* Records supplied *
━━━━━━━━━━━━━━━━━━━━━━━━━━━━━━
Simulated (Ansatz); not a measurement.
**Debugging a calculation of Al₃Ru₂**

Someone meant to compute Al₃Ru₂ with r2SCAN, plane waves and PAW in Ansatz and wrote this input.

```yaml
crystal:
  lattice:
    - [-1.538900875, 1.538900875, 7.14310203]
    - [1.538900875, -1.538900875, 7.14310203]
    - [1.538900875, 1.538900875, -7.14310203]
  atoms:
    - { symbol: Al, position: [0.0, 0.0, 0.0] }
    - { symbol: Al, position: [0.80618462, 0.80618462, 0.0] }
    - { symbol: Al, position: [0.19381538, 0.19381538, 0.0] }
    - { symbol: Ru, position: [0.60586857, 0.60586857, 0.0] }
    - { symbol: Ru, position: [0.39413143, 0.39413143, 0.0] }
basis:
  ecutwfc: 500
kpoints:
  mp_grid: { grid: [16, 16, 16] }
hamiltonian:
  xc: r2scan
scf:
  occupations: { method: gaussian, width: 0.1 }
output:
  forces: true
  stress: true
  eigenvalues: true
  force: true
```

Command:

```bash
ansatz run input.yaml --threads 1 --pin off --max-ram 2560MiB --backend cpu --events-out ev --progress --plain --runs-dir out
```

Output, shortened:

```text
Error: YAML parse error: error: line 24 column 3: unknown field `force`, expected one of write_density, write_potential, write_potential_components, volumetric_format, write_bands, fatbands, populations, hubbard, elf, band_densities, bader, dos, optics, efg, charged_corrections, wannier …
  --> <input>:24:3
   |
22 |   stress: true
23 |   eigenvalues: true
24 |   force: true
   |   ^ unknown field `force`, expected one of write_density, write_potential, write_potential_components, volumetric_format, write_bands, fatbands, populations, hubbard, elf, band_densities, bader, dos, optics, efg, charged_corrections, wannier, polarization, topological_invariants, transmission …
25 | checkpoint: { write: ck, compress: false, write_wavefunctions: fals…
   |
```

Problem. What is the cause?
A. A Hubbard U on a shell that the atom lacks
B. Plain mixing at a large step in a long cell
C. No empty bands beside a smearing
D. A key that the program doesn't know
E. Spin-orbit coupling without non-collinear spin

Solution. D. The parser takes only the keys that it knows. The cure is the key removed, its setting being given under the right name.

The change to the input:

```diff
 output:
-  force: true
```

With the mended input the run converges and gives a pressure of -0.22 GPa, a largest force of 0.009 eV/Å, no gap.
━━━━━━━━━━━━━━━━━━━━━━━━━━━━━━

* Work task *
Begin with the first line of the listing above and write out each line exactly, ending with the line that contains "E. Spin-orbit coupling".

* Response *
Simulated (Ansatz); not a measurement.
**Debugging a calculation of Al₃Ru₂**

Someone meant to compute Al₃Ru₂ with r2SCAN, plane waves and PAW in Ansatz and wrote this input.

```yaml
crystal:
  lattice:
    - [-1.538900875, 1.538900875, 7.14310203]
    - [1.538900875, -1.538900875, 7.14310203]
    - [1.538900875, 1.538900875, -7.14310203]
  atoms:
    - { symbol: Al, position: [0.0, 0.0, 0.0] }
    - { symbol: Al, position: [0.80618462, 0.80618462, 0.0] }
    - { symbol: Al, position: [0.19381538, 0.19381538, 0.0] }
    - { symbol: Ru, position: [0.60586857, 0.60586857, 0.0] }
    - { symbol: Ru, position: [0.39413143, 0.39413143, 0.0] }
basis:
  ecutwfc: 500
kpoints:
  mp_grid: { grid: [16, 16, 16] }
hamiltonian:
  xc: r2scan
scf:
  occupations: { method: gaussian, width: 0.1 }
output:
  forces: true
  stress: true
  eigenvalues: true
  force: true
```

Command:

```bash
ansatz run input.yaml --threads 1 --pin off --max-ram 2560MiB --backend cpu --events-out ev --progress --plain --runs-dir out
```

Output, shortened:

```text
Error: YAML parse error: error: line 24 column 3: unknown field `force`, expected one of write_density, write_potential, write_potential_components, volumetric_format, write_bands, fatbands, populations, hubbard, elf, band_densities, bader, dos, optics, efg, charged_corrections, wannier …
  --> <input>:24:3
   |
22 |   stress: true
23 |   eigenvalues: true
24 |   force: true
   |   ^ unknown field `force`, expected one of write_density, write_potential, write_potential_components, volumetric_format, write_bands, fatbands, populations, hubbard, elf, band_densities, bader, dos, optics, efg, charged_corrections, wannier, polarization, topological_invariants, transmission …
25 | checkpoint: { write: ck, compress: false, write_wavefunctions: fals…
   |
```

Problem. What is the cause?
A. A Hubbard U on a shell that the atom lacks
B. Plain mixing at a large step in a long cell
C. No empty bands beside a smearing
D. A key that the program doesn't know
E. Spin-orbit coupling without non-collinear spin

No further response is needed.